• EXERCISE: Give back exactly the lines of the data below, starting with the line that has "E: H2O: [Ga(Cl)3(H2O)]" and going on through the line that has "Q: Order them".

• DATA EXCERPTS:
▬▬▬▬▬▬
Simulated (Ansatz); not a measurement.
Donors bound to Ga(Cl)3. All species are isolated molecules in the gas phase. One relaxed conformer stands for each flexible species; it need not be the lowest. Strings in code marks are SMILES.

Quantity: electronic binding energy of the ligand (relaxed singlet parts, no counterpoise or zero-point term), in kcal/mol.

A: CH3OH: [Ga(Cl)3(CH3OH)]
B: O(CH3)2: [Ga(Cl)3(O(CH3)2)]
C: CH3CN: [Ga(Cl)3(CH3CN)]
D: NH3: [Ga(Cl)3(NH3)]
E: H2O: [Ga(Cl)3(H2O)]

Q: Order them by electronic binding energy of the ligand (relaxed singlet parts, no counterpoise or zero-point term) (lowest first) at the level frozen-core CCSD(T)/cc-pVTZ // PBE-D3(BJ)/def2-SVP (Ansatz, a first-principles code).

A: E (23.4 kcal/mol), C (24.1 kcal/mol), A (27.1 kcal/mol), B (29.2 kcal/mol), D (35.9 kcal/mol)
▬▬▬▬▬▬

• TASK ANSWER:
E: H2O: [Ga(Cl)3(H2O)]

Q: Order them by electronic binding energy of the ligand (relaxed singlet parts, no counterpoise or zero-point term) (lowest first) at the level frozen-core CCSD(T)/cc-pVTZ // PBE-D3(BJ)/def2-SVP (Ansatz, a first-principles code).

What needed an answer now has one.